§ **Exercise**
In the entries below, find the line with "1 | 2.982 | -22.5 | 0.00 |" and the line with "-1 | 2.621 | 4.67 | 0.00 |". Reproduce those two lines and every line between them exactly, and nothing more.

§ **Excerpted data**
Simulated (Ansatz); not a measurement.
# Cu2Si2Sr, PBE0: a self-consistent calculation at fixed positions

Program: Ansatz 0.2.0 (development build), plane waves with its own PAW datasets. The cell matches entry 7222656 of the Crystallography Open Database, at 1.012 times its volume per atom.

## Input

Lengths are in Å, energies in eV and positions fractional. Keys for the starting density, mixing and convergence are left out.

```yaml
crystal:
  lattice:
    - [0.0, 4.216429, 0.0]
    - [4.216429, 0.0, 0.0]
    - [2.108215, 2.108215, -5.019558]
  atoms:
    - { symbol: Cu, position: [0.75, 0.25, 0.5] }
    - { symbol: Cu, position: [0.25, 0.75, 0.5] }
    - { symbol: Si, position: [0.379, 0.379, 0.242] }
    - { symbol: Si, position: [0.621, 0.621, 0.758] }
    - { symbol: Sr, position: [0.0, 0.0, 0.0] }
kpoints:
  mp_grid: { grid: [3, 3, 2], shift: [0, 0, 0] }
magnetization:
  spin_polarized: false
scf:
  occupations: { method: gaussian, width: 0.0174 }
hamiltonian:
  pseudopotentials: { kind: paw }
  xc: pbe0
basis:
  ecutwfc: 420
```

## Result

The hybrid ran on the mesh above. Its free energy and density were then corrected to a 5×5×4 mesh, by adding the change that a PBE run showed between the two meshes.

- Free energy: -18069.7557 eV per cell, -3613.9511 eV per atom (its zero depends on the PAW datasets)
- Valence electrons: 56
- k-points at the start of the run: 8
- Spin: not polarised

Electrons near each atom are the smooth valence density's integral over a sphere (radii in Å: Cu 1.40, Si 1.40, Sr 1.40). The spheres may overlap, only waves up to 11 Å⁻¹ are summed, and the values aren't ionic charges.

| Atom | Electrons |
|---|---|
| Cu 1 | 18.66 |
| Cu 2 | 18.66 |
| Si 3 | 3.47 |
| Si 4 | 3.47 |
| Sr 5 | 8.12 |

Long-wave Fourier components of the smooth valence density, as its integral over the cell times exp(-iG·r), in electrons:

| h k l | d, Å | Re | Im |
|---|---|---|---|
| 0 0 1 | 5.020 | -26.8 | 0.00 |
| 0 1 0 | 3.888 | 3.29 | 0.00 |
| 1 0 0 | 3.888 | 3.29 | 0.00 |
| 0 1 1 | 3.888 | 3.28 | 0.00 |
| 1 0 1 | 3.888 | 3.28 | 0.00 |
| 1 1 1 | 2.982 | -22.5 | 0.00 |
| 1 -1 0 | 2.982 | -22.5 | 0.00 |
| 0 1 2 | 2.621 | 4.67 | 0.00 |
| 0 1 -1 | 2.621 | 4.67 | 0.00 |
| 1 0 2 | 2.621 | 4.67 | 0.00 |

§ **Answer box**
| 1 1 1 | 2.982 | -22.5 | 0.00 |
| 1 -1 0 | 2.982 | -22.5 | 0.00 |
| 0 1 2 | 2.621 | 4.67 | 0.00 |
| 0 1 -1 | 2.621 | 4.67 | 0.00 |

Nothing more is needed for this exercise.